-------- Extracted records
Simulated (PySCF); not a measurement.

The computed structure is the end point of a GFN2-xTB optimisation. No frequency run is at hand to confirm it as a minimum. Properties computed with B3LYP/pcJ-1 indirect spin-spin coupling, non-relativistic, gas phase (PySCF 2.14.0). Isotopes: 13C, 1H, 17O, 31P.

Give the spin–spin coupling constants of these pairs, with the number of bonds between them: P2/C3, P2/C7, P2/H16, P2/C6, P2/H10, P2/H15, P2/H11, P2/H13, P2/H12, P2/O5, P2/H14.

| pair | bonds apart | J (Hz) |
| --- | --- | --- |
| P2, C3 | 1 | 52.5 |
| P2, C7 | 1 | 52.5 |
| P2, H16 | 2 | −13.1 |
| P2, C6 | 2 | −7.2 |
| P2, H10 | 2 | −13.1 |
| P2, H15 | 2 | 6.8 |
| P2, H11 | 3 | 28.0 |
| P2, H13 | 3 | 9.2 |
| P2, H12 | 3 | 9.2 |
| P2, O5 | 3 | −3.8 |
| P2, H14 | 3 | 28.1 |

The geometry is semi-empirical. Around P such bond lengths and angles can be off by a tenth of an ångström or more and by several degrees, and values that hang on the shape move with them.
----------------

Work item — Beginning with the line that has "C3 | 1 | 52.5 |" and ending with the line that has "H14 | 3 | 28.1 |", set down the lines above exactly and include no others.

Response area —
| P2, C3 | 1 | 52.5 |
| P2, C7 | 1 | 52.5 |
| P2, H16 | 2 | −13.1 |
| P2, C6 | 2 | −7.2 |
| P2, H10 | 2 | −13.1 |
| P2, H15 | 2 | 6.8 |
| P2, H11 | 3 | 28.0 |
| P2, H13 | 3 | 9.2 |
| P2, H12 | 3 | 9.2 |
| P2, O5 | 3 | −3.8 |
| P2, H14 | 3 | 28.1 |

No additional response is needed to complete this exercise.